(WORK INSTRUCTION)
Stop after the line that contains "### 1 The system as given"; until then, restate each line of the entries word for word from the very first.

(DATA SECTION)
========================================
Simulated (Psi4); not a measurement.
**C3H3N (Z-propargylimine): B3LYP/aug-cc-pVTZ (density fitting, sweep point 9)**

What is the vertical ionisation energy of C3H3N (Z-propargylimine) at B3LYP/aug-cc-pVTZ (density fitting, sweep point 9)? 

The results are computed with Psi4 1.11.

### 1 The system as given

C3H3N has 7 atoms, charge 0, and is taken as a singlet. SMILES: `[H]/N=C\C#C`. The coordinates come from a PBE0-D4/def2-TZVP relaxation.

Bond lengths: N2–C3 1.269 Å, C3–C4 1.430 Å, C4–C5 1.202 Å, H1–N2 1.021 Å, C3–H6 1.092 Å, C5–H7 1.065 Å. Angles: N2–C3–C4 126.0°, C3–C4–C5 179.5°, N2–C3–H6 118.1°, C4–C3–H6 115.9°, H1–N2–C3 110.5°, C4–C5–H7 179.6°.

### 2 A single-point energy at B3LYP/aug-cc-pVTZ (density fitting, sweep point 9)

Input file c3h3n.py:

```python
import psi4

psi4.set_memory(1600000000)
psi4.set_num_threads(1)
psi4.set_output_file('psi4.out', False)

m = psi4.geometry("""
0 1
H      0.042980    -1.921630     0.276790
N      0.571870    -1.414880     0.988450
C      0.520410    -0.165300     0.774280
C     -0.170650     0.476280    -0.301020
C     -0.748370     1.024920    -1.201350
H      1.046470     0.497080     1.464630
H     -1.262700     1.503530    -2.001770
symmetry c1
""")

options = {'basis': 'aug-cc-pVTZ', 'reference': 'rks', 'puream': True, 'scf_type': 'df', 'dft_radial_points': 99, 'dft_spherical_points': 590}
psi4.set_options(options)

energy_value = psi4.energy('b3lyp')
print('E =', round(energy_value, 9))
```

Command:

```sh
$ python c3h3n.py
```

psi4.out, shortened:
========================================

(EXERCISE SOLUTION)
Simulated (Psi4); not a measurement.
**C3H3N (Z-propargylimine): B3LYP/aug-cc-pVTZ (density fitting, sweep point 9)**

What is the vertical ionisation energy of C3H3N (Z-propargylimine) at B3LYP/aug-cc-pVTZ (density fitting, sweep point 9)? 

The results are computed with Psi4 1.11.

### 1 The system as given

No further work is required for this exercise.